▸ Action item: Produce an exact copy of the lines below, starting at the first and ending with the line containing "# A VASP study".

▸ Provided material:
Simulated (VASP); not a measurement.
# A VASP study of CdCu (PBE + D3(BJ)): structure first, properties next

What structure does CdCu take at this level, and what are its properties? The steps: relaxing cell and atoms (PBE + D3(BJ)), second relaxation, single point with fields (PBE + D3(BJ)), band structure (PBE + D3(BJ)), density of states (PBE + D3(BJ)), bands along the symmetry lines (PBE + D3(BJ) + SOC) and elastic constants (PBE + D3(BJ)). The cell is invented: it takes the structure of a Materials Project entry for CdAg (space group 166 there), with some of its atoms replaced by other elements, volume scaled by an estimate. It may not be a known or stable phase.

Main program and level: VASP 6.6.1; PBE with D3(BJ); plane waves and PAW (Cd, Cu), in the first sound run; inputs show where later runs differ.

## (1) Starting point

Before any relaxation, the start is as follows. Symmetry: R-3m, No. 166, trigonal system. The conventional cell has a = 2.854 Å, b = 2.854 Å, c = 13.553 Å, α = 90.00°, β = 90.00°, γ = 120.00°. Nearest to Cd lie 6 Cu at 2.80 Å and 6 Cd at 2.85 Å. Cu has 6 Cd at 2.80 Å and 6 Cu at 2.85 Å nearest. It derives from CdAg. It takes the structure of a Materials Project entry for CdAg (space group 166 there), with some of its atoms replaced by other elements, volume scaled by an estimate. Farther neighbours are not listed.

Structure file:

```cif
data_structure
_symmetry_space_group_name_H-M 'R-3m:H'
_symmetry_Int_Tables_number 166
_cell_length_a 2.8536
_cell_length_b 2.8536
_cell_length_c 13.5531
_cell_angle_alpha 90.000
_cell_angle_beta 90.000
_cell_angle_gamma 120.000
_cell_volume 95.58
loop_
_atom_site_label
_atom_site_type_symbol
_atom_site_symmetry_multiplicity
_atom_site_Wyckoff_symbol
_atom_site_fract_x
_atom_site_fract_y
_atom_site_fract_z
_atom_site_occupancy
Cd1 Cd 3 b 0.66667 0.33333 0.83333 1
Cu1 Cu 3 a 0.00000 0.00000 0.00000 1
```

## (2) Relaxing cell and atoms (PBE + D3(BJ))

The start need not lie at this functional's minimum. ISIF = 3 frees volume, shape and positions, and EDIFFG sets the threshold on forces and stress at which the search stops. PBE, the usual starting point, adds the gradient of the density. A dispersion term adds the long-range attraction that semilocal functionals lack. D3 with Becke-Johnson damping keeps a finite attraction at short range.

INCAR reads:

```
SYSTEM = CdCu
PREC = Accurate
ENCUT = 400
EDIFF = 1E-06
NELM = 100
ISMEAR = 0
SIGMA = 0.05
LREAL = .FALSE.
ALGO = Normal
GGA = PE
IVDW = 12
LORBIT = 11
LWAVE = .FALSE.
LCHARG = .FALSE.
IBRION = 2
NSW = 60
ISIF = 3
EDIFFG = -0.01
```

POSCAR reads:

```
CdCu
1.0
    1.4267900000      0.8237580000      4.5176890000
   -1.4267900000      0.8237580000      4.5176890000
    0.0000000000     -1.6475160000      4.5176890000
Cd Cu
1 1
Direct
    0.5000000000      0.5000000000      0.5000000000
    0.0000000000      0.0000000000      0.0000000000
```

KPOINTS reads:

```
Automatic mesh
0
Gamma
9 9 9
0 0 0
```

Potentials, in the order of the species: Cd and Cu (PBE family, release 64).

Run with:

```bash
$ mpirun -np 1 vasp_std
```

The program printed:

▸ Written reply:
Simulated (VASP); not a measurement.
# A VASP study of CdCu (PBE + D3(BJ)): structure first, properties next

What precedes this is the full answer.